# [Assignment]
Can you output the records below exactly as they are written?

### The data

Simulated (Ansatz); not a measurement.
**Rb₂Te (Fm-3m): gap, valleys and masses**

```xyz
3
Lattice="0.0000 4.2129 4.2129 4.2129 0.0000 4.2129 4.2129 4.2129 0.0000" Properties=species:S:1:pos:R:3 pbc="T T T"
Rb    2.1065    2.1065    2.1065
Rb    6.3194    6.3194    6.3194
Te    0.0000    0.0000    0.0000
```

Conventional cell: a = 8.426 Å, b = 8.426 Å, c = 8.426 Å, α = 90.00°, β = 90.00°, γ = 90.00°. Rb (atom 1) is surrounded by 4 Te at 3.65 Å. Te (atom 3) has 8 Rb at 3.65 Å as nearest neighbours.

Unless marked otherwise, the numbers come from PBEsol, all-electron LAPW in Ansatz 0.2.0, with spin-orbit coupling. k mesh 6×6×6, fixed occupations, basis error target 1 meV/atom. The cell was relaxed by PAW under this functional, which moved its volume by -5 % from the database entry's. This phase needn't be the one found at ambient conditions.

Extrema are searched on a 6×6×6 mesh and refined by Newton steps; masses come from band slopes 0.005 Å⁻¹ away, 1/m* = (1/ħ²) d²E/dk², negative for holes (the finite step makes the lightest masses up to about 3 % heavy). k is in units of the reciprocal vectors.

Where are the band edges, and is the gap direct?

######

# [Result]
Simulated (Ansatz); not a measurement.
**Rb₂Te (Fm-3m): gap, valleys and masses**

```xyz
3
Lattice="0.0000 4.2129 4.2129 4.2129 0.0000 4.2129 4.2129 4.2129 0.0000" Properties=species:S:1:pos:R:3 pbc="T T T"
Rb    2.1065    2.1065    2.1065
Rb    6.3194    6.3194    6.3194
Te    0.0000    0.0000    0.0000
```

Conventional cell: a = 8.426 Å, b = 8.426 Å, c = 8.426 Å, α = 90.00°, β = 90.00°, γ = 90.00°. Rb (atom 1) is surrounded by 4 Te at 3.65 Å. Te (atom 3) has 8 Rb at 3.65 Å as nearest neighbours.

Unless marked otherwise, the numbers come from PBEsol, all-electron LAPW in Ansatz 0.2.0, with spin-orbit coupling. k mesh 6×6×6, fixed occupations, basis error target 1 meV/atom. The cell was relaxed by PAW under this functional, which moved its volume by -5 % from the database entry's. This phase needn't be the one found at ambient conditions.

Extrema are searched on a 6×6×6 mesh and refined by Newton steps; masses come from band slopes 0.005 Å⁻¹ away, 1/m* = (1/ħ²) d²E/dk², negative for holes (the finite step makes the lightest masses up to about 3 % heavy). k is in units of the reciprocal vectors.

Where are the band edges, and is the gap direct?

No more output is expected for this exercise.